• ACTIVITY:
Working from the records beneath this line, reproduce each one exactly.

• PROVIDED MATERIAL:
=====

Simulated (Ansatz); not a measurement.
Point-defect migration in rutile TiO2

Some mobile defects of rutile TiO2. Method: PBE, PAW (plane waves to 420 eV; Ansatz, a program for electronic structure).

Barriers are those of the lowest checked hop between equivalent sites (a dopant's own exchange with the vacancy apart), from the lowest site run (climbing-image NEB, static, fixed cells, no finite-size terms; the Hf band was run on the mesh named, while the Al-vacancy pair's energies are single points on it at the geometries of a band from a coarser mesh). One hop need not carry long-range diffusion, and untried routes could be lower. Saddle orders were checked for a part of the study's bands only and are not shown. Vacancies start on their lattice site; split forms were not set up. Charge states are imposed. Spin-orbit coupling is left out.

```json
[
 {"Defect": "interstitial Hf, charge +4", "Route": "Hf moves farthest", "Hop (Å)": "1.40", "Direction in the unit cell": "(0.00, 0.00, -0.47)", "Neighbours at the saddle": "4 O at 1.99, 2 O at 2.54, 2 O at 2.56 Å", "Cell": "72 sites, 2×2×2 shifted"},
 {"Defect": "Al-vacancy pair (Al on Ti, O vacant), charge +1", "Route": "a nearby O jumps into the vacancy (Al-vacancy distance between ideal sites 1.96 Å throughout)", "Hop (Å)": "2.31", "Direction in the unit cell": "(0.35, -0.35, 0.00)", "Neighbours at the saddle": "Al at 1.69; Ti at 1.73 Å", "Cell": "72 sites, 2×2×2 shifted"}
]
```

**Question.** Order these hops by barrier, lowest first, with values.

=====

• EXPECTED ANSWER:
Simulated (Ansatz); not a measurement.
Point-defect migration in rutile TiO2

Some mobile defects of rutile TiO2. Method: PBE, PAW (plane waves to 420 eV; Ansatz, a program for electronic structure).

Barriers are those of the lowest checked hop between equivalent sites (a dopant's own exchange with the vacancy apart), from the lowest site run (climbing-image NEB, static, fixed cells, no finite-size terms; the Hf band was run on the mesh named, while the Al-vacancy pair's energies are single points on it at the geometries of a band from a coarser mesh). One hop need not carry long-range diffusion, and untried routes could be lower. Saddle orders were checked for a part of the study's bands only and are not shown. Vacancies start on their lattice site; split forms were not set up. Charge states are imposed. Spin-orbit coupling is left out.

```json
[
 {"Defect": "interstitial Hf, charge +4", "Route": "Hf moves farthest", "Hop (Å)": "1.40", "Direction in the unit cell": "(0.00, 0.00, -0.47)", "Neighbours at the saddle": "4 O at 1.99, 2 O at 2.54, 2 O at 2.56 Å", "Cell": "72 sites, 2×2×2 shifted"},
 {"Defect": "Al-vacancy pair (Al on Ti, O vacant), charge +1", "Route": "a nearby O jumps into the vacancy (Al-vacancy distance between ideal sites 1.96 Å throughout)", "Hop (Å)": "2.31", "Direction in the unit cell": "(0.35, -0.35, 0.00)", "Neighbours at the saddle": "Al at 1.69; Ti at 1.73 Å", "Cell": "72 sites, 2×2×2 shifted"}
]
```

**Question.** Order these hops by barrier, lowest first, with values.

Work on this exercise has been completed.